→ Assigned task: Print every line exactly as it appears in the material below.

== Listed records ==
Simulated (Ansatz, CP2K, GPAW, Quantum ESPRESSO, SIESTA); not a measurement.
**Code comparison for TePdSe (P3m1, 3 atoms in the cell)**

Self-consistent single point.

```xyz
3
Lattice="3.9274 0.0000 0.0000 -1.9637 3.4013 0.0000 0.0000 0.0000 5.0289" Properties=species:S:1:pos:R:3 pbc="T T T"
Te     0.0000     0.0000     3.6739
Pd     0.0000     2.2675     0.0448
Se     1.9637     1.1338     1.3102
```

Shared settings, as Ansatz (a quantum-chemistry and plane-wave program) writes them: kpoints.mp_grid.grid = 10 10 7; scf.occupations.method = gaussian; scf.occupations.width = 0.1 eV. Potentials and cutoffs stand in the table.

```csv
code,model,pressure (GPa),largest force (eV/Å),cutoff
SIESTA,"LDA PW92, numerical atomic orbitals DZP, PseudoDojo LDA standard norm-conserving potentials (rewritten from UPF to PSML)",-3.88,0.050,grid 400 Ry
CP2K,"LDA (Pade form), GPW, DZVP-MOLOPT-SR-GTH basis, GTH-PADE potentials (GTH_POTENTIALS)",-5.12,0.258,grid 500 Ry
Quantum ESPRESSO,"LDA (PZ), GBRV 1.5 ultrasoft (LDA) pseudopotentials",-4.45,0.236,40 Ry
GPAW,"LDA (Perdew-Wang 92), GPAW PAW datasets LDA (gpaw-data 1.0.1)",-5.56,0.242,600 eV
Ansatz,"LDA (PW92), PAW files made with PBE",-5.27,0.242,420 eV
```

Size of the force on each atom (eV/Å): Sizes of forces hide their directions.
===

→ Response box:
Simulated (Ansatz, CP2K, GPAW, Quantum ESPRESSO, SIESTA); not a measurement.
**Code comparison for TePdSe (P3m1, 3 atoms in the cell)**

Self-consistent single point.

```xyz
3
Lattice="3.9274 0.0000 0.0000 -1.9637 3.4013 0.0000 0.0000 0.0000 5.0289" Properties=species:S:1:pos:R:3 pbc="T T T"
Te     0.0000     0.0000     3.6739
Pd     0.0000     2.2675     0.0448
Se     1.9637     1.1338     1.3102
```

Shared settings, as Ansatz (a quantum-chemistry and plane-wave program) writes them: kpoints.mp_grid.grid = 10 10 7; scf.occupations.method = gaussian; scf.occupations.width = 0.1 eV. Potentials and cutoffs stand in the table.

```csv
code,model,pressure (GPa),largest force (eV/Å),cutoff
SIESTA,"LDA PW92, numerical atomic orbitals DZP, PseudoDojo LDA standard norm-conserving potentials (rewritten from UPF to PSML)",-3.88,0.050,grid 400 Ry
CP2K,"LDA (Pade form), GPW, DZVP-MOLOPT-SR-GTH basis, GTH-PADE potentials (GTH_POTENTIALS)",-5.12,0.258,grid 500 Ry
Quantum ESPRESSO,"LDA (PZ), GBRV 1.5 ultrasoft (LDA) pseudopotentials",-4.45,0.236,40 Ry
GPAW,"LDA (Perdew-Wang 92), GPAW PAW datasets LDA (gpaw-data 1.0.1)",-5.56,0.242,600 eV
Ansatz,"LDA (PW92), PAW files made with PBE",-5.27,0.242,420 eV
```

Size of the force on each atom (eV/Å): Sizes of forces hide their directions.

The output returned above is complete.